> [Work item] Below this line is the material. Write out only its lines from the one containing "Cutoff 420 eV;" through the one containing "The cell is", both kept, exactly.

START Listed entries

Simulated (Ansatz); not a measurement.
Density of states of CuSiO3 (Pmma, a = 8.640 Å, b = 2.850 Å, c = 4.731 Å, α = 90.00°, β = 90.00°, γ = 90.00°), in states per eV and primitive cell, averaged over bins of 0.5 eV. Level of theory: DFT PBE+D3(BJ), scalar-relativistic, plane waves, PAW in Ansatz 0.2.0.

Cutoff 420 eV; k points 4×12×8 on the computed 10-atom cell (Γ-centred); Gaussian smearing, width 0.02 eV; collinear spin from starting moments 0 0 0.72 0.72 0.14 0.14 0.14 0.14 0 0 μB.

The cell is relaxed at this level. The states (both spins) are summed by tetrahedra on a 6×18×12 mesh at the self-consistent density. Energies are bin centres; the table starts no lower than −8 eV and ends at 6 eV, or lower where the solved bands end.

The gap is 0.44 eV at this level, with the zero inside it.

END Listed entries

> [Result]
Cutoff 420 eV; k points 4×12×8 on the computed 10-atom cell (Γ-centred); Gaussian smearing, width 0.02 eV; collinear spin from starting moments 0 0 0.72 0.72 0.14 0.14 0.14 0.14 0 0 μB.

The cell is relaxed at this level. The states (both spins) are summed by tetrahedra on a 6×18×12 mesh at the self-consistent density. Energies are bin centres; the table starts no lower than −8 eV and ends at 6 eV, or lower where the solved bands end.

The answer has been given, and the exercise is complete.